****
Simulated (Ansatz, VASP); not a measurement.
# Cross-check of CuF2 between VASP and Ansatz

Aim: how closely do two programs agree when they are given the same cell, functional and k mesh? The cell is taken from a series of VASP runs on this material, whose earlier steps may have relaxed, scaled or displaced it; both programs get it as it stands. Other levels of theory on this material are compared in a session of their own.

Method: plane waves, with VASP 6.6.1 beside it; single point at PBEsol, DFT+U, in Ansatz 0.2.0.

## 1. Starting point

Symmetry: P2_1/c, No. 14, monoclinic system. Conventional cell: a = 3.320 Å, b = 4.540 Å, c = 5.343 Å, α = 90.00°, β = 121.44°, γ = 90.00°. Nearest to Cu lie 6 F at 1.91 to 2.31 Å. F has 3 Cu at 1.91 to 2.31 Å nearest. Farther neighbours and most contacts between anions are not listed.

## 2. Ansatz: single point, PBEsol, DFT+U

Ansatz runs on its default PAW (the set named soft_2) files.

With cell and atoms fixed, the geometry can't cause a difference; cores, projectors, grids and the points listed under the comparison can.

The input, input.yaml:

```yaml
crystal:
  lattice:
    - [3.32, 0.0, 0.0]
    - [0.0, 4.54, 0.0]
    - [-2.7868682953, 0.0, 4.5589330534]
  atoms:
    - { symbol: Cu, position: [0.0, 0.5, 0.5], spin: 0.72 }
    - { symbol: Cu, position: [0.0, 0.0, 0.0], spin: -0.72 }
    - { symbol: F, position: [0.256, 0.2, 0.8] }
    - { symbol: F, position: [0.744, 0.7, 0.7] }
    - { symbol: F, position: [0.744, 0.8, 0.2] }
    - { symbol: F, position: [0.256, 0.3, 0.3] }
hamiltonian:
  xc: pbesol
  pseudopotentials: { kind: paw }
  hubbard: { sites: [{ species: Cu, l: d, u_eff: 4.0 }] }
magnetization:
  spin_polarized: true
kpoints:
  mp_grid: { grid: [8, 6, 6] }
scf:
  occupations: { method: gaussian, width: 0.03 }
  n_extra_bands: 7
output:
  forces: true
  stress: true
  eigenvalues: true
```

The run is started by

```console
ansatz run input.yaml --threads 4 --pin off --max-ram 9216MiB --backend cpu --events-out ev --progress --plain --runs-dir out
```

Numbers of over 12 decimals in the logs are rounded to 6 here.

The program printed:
****

- Work task -
Given the records above, return exactly the lines starting at the line containing "Ansatz runs on" and ending at the line containing "Numbers of over", including both.

- Problem solution -
Ansatz runs on its default PAW (the set named soft_2) files.

With cell and atoms fixed, the geometry can't cause a difference; cores, projectors, grids and the points listed under the comparison can.

The input, input.yaml:

```yaml
crystal:
  lattice:
    - [3.32, 0.0, 0.0]
    - [0.0, 4.54, 0.0]
    - [-2.7868682953, 0.0, 4.5589330534]
  atoms:
    - { symbol: Cu, position: [0.0, 0.5, 0.5], spin: 0.72 }
    - { symbol: Cu, position: [0.0, 0.0, 0.0], spin: -0.72 }
    - { symbol: F, position: [0.256, 0.2, 0.8] }
    - { symbol: F, position: [0.744, 0.7, 0.7] }
    - { symbol: F, position: [0.744, 0.8, 0.2] }
    - { symbol: F, position: [0.256, 0.3, 0.3] }
hamiltonian:
  xc: pbesol
  pseudopotentials: { kind: paw }
  hubbard: { sites: [{ species: Cu, l: d, u_eff: 4.0 }] }
magnetization:
  spin_polarized: true
kpoints:
  mp_grid: { grid: [8, 6, 6] }
scf:
  occupations: { method: gaussian, width: 0.03 }
  n_extra_bands: 7
output:
  forces: true
  stress: true
  eigenvalues: true
```

The run is started by

```console
ansatz run input.yaml --threads 4 --pin off --max-ram 9216MiB --backend cpu --events-out ev --progress --plain --runs-dir out
```

Numbers of over 12 decimals in the logs are rounded to 6 here.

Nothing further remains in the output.